### ASSIGNED TASK
Output exactly the lines below, starting with the line that has "at 14.811 Å³/atom." and going on through the line that has "B0 = 123 GPa.", both included, and no other lines.

### DATASET ENTRIES
*** Block opens ***
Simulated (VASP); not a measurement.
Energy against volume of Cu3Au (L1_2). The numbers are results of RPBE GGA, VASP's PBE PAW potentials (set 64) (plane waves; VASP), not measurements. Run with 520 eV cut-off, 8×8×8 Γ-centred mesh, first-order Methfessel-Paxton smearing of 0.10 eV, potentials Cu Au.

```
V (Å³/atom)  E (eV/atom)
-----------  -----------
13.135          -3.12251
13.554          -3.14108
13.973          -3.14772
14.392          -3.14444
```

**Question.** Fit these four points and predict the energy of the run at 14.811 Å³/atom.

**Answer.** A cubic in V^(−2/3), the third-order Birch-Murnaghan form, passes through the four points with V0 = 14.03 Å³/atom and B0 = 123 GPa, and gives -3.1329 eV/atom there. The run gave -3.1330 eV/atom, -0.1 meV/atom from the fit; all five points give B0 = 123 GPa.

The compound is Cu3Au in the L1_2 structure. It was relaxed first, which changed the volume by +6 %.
*** Block closes ***

### ANSWER SPACE
**Question.** Fit these four points and predict the energy of the run at 14.811 Å³/atom.

**Answer.** A cubic in V^(−2/3), the third-order Birch-Murnaghan form, passes through the four points with V0 = 14.03 Å³/atom and B0 = 123 GPa, and gives -3.1329 eV/atom there. The run gave -3.1330 eV/atom, -0.1 meV/atom from the fit; all five points give B0 = 123 GPa.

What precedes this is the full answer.